START Excerpted data
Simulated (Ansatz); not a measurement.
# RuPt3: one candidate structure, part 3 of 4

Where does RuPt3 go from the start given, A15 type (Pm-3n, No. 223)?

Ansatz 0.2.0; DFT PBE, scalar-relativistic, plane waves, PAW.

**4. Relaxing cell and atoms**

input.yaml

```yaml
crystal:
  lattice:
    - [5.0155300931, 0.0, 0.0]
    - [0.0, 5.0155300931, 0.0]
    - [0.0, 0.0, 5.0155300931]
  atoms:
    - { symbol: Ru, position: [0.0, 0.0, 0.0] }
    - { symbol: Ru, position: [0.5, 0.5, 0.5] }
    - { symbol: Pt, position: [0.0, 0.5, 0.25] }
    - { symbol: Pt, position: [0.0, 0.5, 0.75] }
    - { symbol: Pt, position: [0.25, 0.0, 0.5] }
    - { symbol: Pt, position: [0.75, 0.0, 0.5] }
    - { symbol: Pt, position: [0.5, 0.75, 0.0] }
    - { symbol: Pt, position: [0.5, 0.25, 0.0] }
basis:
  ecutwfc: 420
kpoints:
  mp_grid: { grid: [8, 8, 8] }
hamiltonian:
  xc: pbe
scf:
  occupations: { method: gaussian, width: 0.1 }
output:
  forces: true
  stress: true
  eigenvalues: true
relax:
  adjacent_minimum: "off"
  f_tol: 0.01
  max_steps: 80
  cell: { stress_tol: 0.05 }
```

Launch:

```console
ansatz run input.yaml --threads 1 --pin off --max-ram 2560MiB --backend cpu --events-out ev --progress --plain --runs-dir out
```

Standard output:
END Excerpted data

** Work order **
Transcribe, exactly as written, all lines of the entries above from the first to the one containing "cell and atoms**", and no more.

** Response area **
Simulated (Ansatz); not a measurement.
# RuPt3: one candidate structure, part 3 of 4

Where does RuPt3 go from the start given, A15 type (Pm-3n, No. 223)?

Ansatz 0.2.0; DFT PBE, scalar-relativistic, plane waves, PAW.

**4. Relaxing cell and atoms**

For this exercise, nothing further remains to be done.